§

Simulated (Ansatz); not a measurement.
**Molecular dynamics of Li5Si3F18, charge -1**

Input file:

§

Assigned task: Each record shown above must be printed once more, exactly.

Task response:
Simulated (Ansatz); not a measurement.
**Molecular dynamics of Li5Si3F18, charge -1**

Input file:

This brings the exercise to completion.